## Required action
The entries are to be output in full, word for word.

-------- Study material --------

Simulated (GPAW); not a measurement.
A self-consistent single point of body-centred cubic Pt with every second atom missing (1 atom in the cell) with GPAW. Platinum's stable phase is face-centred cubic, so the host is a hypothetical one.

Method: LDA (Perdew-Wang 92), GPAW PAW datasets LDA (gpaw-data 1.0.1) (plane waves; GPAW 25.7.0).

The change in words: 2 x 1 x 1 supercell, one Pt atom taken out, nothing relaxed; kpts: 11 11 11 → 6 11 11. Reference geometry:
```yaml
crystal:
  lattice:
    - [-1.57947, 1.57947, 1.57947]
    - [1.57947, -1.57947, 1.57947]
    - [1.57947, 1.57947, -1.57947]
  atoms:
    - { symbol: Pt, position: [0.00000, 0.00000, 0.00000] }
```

--------

## Response area
Simulated (GPAW); not a measurement.
A self-consistent single point of body-centred cubic Pt with every second atom missing (1 atom in the cell) with GPAW. Platinum's stable phase is face-centred cubic, so the host is a hypothetical one.

Method: LDA (Perdew-Wang 92), GPAW PAW datasets LDA (gpaw-data 1.0.1) (plane waves; GPAW 25.7.0).

The change in words: 2 x 1 x 1 supercell, one Pt atom taken out, nothing relaxed; kpts: 11 11 11 → 6 11 11. Reference geometry:
```yaml
crystal:
  lattice:
    - [-1.57947, 1.57947, 1.57947]
    - [1.57947, -1.57947, 1.57947]
    - [1.57947, 1.57947, -1.57947]
  atoms:
    - { symbol: Pt, position: [0.00000, 0.00000, 0.00000] }
```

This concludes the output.